• [Exercise] Would you repeat every line of the data exactly?

• [Record set]
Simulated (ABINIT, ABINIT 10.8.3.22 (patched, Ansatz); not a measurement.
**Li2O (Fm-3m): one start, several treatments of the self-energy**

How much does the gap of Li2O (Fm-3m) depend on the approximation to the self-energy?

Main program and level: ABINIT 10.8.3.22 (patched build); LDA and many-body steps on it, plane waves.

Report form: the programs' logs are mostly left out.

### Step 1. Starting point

• [Response area]
Simulated (ABINIT, ABINIT 10.8.3.22 (patched, Ansatz); not a measurement.
**Li2O (Fm-3m): one start, several treatments of the self-energy**

How much does the gap of Li2O (Fm-3m) depend on the approximation to the self-energy?

Main program and level: ABINIT 10.8.3.22 (patched build); LDA and many-body steps on it, plane waves.

Report form: the programs' logs are mostly left out.

### Step 1. Starting point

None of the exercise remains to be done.